====== Input data

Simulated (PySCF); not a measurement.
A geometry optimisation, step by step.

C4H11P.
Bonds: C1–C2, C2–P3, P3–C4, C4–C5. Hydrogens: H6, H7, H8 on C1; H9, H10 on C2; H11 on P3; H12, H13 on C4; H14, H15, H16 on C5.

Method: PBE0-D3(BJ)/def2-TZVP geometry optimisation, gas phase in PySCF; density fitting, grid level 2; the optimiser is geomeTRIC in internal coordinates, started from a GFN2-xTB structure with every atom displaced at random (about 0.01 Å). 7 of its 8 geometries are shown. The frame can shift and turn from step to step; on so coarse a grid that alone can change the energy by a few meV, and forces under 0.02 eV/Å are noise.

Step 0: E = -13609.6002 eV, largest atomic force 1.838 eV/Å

============

• [Activity]: All entries above are to be copied exactly, with none left out.

• [Response area]:
Simulated (PySCF); not a measurement.
A geometry optimisation, step by step.

C4H11P.
Bonds: C1–C2, C2–P3, P3–C4, C4–C5. Hydrogens: H6, H7, H8 on C1; H9, H10 on C2; H11 on P3; H12, H13 on C4; H14, H15, H16 on C5.

Method: PBE0-D3(BJ)/def2-TZVP geometry optimisation, gas phase in PySCF; density fitting, grid level 2; the optimiser is geomeTRIC in internal coordinates, started from a GFN2-xTB structure with every atom displaced at random (about 0.01 Å). 7 of its 8 geometries are shown. The frame can shift and turn from step to step; on so coarse a grid that alone can change the energy by a few meV, and forces under 0.02 eV/Å are noise.

Step 0: E = -13609.6002 eV, largest atomic force 1.838 eV/Å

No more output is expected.